Please write out, exactly, every line of the listing from its first line through the one that includes "The 1T layer".

##### Extracted information

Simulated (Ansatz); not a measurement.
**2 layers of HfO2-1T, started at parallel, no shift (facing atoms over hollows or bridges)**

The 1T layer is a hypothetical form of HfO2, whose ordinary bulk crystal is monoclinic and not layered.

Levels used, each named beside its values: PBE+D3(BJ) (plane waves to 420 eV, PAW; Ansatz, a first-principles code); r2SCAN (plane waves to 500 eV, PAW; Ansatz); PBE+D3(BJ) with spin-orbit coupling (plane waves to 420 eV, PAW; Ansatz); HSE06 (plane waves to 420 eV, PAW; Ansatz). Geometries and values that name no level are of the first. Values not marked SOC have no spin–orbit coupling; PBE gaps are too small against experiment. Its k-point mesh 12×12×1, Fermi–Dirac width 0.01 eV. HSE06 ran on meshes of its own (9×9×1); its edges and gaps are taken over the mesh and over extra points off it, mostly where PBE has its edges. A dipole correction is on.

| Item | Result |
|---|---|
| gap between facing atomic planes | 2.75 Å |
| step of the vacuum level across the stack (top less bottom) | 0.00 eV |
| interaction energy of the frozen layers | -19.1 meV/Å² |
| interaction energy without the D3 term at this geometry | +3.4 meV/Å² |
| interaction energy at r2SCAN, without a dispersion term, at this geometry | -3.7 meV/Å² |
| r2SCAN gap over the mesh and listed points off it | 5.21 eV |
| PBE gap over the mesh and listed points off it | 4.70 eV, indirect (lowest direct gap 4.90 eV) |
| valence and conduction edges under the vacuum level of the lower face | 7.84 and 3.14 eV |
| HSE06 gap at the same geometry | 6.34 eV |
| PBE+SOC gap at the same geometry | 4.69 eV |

##########

**Answer box**
Simulated (Ansatz); not a measurement.
**2 layers of HfO2-1T, started at parallel, no shift (facing atoms over hollows or bridges)**

The 1T layer is a hypothetical form of HfO2, whose ordinary bulk crystal is monoclinic and not layered.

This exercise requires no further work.